::::::

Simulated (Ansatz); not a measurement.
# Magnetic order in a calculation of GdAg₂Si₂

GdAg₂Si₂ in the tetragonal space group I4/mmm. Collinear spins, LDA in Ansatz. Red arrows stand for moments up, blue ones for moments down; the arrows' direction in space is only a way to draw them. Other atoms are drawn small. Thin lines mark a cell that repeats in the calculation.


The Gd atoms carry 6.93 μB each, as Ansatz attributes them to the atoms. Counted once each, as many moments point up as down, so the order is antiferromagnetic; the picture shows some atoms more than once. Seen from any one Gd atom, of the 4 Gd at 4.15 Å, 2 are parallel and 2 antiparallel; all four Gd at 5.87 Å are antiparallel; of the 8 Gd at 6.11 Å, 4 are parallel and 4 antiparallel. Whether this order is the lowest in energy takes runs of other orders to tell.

::::::

The answer must be a verbatim transcription of the entries above, from the first line through the line that contains "GdAg₂Si₂ in the", and nothing more.

● **Written reply**:
Simulated (Ansatz); not a measurement.
# Magnetic order in a calculation of GdAg₂Si₂

GdAg₂Si₂ in the tetragonal space group I4/mmm. Collinear spins, LDA in Ansatz. Red arrows stand for moments up, blue ones for moments down; the arrows' direction in space is only a way to draw them. Other atoms are drawn small. Thin lines mark a cell that repeats in the calculation.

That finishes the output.